══ Listed entries

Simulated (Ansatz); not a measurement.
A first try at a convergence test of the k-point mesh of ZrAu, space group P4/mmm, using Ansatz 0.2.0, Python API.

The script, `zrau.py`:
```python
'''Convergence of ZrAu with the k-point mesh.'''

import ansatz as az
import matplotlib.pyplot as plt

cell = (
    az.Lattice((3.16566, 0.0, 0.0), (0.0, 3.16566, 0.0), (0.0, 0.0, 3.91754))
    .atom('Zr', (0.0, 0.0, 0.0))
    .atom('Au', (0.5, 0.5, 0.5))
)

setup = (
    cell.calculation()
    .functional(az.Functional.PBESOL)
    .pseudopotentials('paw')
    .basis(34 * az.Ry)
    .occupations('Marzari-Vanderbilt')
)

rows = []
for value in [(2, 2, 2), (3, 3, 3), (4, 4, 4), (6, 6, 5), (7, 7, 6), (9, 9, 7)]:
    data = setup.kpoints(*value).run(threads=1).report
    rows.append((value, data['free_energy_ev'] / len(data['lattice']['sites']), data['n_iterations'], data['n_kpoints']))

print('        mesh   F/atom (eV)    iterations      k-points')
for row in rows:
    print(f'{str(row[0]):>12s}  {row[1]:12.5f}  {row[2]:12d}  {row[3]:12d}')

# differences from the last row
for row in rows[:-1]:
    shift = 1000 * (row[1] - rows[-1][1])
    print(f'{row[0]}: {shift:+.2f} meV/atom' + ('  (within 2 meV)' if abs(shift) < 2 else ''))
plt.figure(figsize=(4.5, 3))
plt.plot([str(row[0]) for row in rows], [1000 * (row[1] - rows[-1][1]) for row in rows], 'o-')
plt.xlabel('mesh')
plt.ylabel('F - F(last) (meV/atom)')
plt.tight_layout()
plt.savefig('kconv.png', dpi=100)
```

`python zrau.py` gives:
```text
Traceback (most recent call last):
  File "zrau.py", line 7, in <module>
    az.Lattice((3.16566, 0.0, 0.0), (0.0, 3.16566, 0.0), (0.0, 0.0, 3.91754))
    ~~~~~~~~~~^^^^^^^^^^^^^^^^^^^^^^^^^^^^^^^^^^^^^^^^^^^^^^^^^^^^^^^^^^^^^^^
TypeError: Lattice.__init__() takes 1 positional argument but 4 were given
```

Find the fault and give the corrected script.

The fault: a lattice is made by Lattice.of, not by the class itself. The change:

════

Assigned task: Nothing but the lines from the top of the records down to the line with "Find the fault and give the corrected script." belongs in the answer; repeat them exactly.

Response:
Simulated (Ansatz); not a measurement.
A first try at a convergence test of the k-point mesh of ZrAu, space group P4/mmm, using Ansatz 0.2.0, Python API.

The script, `zrau.py`:
```python
'''Convergence of ZrAu with the k-point mesh.'''

import ansatz as az
import matplotlib.pyplot as plt

cell = (
    az.Lattice((3.16566, 0.0, 0.0), (0.0, 3.16566, 0.0), (0.0, 0.0, 3.91754))
    .atom('Zr', (0.0, 0.0, 0.0))
    .atom('Au', (0.5, 0.5, 0.5))
)

setup = (
    cell.calculation()
    .functional(az.Functional.PBESOL)
    .pseudopotentials('paw')
    .basis(34 * az.Ry)
    .occupations('Marzari-Vanderbilt')
)

rows = []
for value in [(2, 2, 2), (3, 3, 3), (4, 4, 4), (6, 6, 5), (7, 7, 6), (9, 9, 7)]:
    data = setup.kpoints(*value).run(threads=1).report
    rows.append((value, data['free_energy_ev'] / len(data['lattice']['sites']), data['n_iterations'], data['n_kpoints']))

print('        mesh   F/atom (eV)    iterations      k-points')
for row in rows:
    print(f'{str(row[0]):>12s}  {row[1]:12.5f}  {row[2]:12d}  {row[3]:12d}')

# differences from the last row
for row in rows[:-1]:
    shift = 1000 * (row[1] - rows[-1][1])
    print(f'{row[0]}: {shift:+.2f} meV/atom' + ('  (within 2 meV)' if abs(shift) < 2 else ''))
plt.figure(figsize=(4.5, 3))
plt.plot([str(row[0]) for row in rows], [1000 * (row[1] - rows[-1][1]) for row in rows], 'o-')
plt.xlabel('mesh')
plt.ylabel('F - F(last) (meV/atom)')
plt.tight_layout()
plt.savefig('kconv.png', dpi=100)
```

`python zrau.py` gives:
```text
Traceback (most recent call last):
  File "zrau.py", line 7, in <module>
    az.Lattice((3.16566, 0.0, 0.0), (0.0, 3.16566, 0.0), (0.0, 0.0, 3.91754))
    ~~~~~~~~~~^^^^^^^^^^^^^^^^^^^^^^^^^^^^^^^^^^^^^^^^^^^^^^^^^^^^^^^^^^^^^^^
TypeError: Lattice.__init__() takes 1 positional argument but 4 were given
```

Find the fault and give the corrected script.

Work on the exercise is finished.